__Given entries__
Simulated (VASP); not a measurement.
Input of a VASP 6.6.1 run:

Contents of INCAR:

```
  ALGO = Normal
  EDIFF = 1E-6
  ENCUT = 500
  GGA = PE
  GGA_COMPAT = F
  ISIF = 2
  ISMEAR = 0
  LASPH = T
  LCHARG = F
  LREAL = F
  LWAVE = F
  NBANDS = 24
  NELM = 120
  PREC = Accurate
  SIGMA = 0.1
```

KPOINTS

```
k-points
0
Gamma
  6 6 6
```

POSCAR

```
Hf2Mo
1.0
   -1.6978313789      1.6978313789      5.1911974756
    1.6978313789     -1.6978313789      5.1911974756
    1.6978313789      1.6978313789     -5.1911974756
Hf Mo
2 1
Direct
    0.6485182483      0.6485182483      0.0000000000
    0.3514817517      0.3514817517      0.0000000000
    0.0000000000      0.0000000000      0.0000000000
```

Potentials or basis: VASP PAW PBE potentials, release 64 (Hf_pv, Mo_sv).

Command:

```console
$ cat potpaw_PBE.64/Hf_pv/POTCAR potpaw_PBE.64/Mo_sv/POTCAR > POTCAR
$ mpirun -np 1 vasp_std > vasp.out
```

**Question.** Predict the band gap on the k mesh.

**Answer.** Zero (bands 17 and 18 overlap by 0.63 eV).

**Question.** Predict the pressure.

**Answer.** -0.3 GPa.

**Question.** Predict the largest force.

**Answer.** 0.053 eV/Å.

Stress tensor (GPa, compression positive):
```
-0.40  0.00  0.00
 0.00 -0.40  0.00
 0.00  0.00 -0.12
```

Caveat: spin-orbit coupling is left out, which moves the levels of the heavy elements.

__Required action__
Your output is to be the lines of the listing, exact and complete, starting at the first and ending with the line that contains "by 0.63 eV).".

__Task solution__
Simulated (VASP); not a measurement.
Input of a VASP 6.6.1 run:

Contents of INCAR:

```
  ALGO = Normal
  EDIFF = 1E-6
  ENCUT = 500
  GGA = PE
  GGA_COMPAT = F
  ISIF = 2
  ISMEAR = 0
  LASPH = T
  LCHARG = F
  LREAL = F
  LWAVE = F
  NBANDS = 24
  NELM = 120
  PREC = Accurate
  SIGMA = 0.1
```

KPOINTS

```
k-points
0
Gamma
  6 6 6
```

POSCAR

```
Hf2Mo
1.0
   -1.6978313789      1.6978313789      5.1911974756
    1.6978313789     -1.6978313789      5.1911974756
    1.6978313789      1.6978313789     -5.1911974756
Hf Mo
2 1
Direct
    0.6485182483      0.6485182483      0.0000000000
    0.3514817517      0.3514817517      0.0000000000
    0.0000000000      0.0000000000      0.0000000000
```

Potentials or basis: VASP PAW PBE potentials, release 64 (Hf_pv, Mo_sv).

Command:

```console
$ cat potpaw_PBE.64/Hf_pv/POTCAR potpaw_PBE.64/Mo_sv/POTCAR > POTCAR
$ mpirun -np 1 vasp_std > vasp.out
```

**Question.** Predict the band gap on the k mesh.

**Answer.** Zero (bands 17 and 18 overlap by 0.63 eV).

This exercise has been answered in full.